-- Entries shown --
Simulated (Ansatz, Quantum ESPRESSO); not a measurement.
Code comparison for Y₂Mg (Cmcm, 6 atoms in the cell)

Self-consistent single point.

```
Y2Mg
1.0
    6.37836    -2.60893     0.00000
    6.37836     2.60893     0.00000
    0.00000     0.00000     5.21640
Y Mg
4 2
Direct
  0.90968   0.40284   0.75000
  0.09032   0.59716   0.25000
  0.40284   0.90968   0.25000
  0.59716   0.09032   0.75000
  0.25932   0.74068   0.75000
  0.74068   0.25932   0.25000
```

-- Requirement --
Write out each entry exactly, and omit nothing.

-- Reply --
Simulated (Ansatz, Quantum ESPRESSO); not a measurement.
Code comparison for Y₂Mg (Cmcm, 6 atoms in the cell)

Self-consistent single point.

```
Y2Mg
1.0
    6.37836    -2.60893     0.00000
    6.37836     2.60893     0.00000
    0.00000     0.00000     5.21640
Y Mg
4 2
Direct
  0.90968   0.40284   0.75000
  0.09032   0.59716   0.25000
  0.40284   0.90968   0.25000
  0.59716   0.09032   0.75000
  0.25932   0.74068   0.75000
  0.74068   0.25932   0.25000
```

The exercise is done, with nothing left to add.